== Work instruction ==
Would you output all the entries below without altering a word?

== Information shown ==
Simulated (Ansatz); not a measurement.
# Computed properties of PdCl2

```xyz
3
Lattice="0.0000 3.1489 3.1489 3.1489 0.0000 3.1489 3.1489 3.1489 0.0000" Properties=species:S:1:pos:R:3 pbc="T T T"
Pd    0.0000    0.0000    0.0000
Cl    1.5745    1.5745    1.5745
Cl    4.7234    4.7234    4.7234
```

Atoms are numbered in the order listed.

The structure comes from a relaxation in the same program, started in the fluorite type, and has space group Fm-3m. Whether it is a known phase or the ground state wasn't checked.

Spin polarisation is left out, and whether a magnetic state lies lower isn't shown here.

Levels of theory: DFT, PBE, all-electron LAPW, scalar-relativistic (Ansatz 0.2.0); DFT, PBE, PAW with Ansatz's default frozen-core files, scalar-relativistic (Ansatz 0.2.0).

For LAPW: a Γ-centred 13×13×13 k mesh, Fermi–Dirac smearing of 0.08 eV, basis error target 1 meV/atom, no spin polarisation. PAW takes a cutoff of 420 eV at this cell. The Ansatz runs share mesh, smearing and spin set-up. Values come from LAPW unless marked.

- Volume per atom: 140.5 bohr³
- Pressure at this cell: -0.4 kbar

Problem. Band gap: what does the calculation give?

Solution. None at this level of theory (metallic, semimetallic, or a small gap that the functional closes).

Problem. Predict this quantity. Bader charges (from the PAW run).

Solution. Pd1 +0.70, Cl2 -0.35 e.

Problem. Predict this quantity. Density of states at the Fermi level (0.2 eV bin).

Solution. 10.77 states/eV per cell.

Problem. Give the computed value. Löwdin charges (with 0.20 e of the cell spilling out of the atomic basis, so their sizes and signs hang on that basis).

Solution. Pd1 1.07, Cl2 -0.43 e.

== Task solution ==
Simulated (Ansatz); not a measurement.
# Computed properties of PdCl2

```xyz
3
Lattice="0.0000 3.1489 3.1489 3.1489 0.0000 3.1489 3.1489 3.1489 0.0000" Properties=species:S:1:pos:R:3 pbc="T T T"
Pd    0.0000    0.0000    0.0000
Cl    1.5745    1.5745    1.5745
Cl    4.7234    4.7234    4.7234
```

Atoms are numbered in the order listed.

The structure comes from a relaxation in the same program, started in the fluorite type, and has space group Fm-3m. Whether it is a known phase or the ground state wasn't checked.

Spin polarisation is left out, and whether a magnetic state lies lower isn't shown here.

Levels of theory: DFT, PBE, all-electron LAPW, scalar-relativistic (Ansatz 0.2.0); DFT, PBE, PAW with Ansatz's default frozen-core files, scalar-relativistic (Ansatz 0.2.0).

For LAPW: a Γ-centred 13×13×13 k mesh, Fermi–Dirac smearing of 0.08 eV, basis error target 1 meV/atom, no spin polarisation. PAW takes a cutoff of 420 eV at this cell. The Ansatz runs share mesh, smearing and spin set-up. Values come from LAPW unless marked.

- Volume per atom: 140.5 bohr³
- Pressure at this cell: -0.4 kbar

Problem. Band gap: what does the calculation give?

Solution. None at this level of theory (metallic, semimetallic, or a small gap that the functional closes).

Problem. Predict this quantity. Bader charges (from the PAW run).

Solution. Pd1 +0.70, Cl2 -0.35 e.

Problem. Predict this quantity. Density of states at the Fermi level (0.2 eV bin).

Solution. 10.77 states/eV per cell.

Problem. Give the computed value. Löwdin charges (with 0.20 e of the cell spilling out of the atomic basis, so their sizes and signs hang on that basis).

Solution. Pd1 1.07, Cl2 -0.43 e.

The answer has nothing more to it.